☆ ☆ ☆

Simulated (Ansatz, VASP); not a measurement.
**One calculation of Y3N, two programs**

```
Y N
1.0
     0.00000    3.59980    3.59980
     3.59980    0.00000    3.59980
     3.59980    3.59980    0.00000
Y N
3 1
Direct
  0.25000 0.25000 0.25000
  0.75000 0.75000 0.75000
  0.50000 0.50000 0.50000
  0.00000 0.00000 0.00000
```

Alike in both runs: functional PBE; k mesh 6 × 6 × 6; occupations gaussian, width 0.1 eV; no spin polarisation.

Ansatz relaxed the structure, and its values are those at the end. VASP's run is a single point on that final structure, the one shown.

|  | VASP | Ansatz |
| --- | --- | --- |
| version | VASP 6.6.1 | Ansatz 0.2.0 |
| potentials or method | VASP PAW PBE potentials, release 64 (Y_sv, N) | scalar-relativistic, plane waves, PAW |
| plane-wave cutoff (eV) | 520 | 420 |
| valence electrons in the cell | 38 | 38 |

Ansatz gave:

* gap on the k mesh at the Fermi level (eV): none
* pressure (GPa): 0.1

☆ ☆ ☆

A complete, exact copy of the material is the expected answer.

**Exercise response:**
Simulated (Ansatz, VASP); not a measurement.
**One calculation of Y3N, two programs**

```
Y N
1.0
     0.00000    3.59980    3.59980
     3.59980    0.00000    3.59980
     3.59980    3.59980    0.00000
Y N
3 1
Direct
  0.25000 0.25000 0.25000
  0.75000 0.75000 0.75000
  0.50000 0.50000 0.50000
  0.00000 0.00000 0.00000
```

Alike in both runs: functional PBE; k mesh 6 × 6 × 6; occupations gaussian, width 0.1 eV; no spin polarisation.

Ansatz relaxed the structure, and its values are those at the end. VASP's run is a single point on that final structure, the one shown.

|  | VASP | Ansatz |
| --- | --- | --- |
| version | VASP 6.6.1 | Ansatz 0.2.0 |
| potentials or method | VASP PAW PBE potentials, release 64 (Y_sv, N) | scalar-relativistic, plane waves, PAW |
| plane-wave cutoff (eV) | 520 | 420 |
| valence electrons in the cell | 38 | 38 |

Ansatz gave:

* gap on the k mesh at the Fermi level (eV): none
* pressure (GPa): 0.1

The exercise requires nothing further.